*Requirement*: Extract, unchanged, each line of the listing below from its first line through the line that contains "The calculation used", inclusive, and nothing else.

++++
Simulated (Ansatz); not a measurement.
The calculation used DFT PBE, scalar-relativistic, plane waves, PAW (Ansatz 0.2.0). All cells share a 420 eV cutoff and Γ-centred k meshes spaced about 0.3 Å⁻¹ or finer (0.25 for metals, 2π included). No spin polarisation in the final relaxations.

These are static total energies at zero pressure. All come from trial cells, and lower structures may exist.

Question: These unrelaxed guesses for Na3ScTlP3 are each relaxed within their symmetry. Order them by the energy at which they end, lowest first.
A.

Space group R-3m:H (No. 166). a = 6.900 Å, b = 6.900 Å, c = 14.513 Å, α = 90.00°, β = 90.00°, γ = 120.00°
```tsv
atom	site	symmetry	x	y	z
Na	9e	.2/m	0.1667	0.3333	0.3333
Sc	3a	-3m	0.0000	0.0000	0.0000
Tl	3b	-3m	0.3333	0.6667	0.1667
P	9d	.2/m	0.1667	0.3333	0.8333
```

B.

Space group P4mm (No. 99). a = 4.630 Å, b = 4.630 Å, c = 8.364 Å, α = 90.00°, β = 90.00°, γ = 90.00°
++++

*Expected answer*:
Simulated (Ansatz); not a measurement.
The calculation used DFT PBE, scalar-relativistic, plane waves, PAW (Ansatz 0.2.0). All cells share a 420 eV cutoff and Γ-centred k meshes spaced about 0.3 Å⁻¹ or finer (0.25 for metals, 2π included). No spin polarisation in the final relaxations.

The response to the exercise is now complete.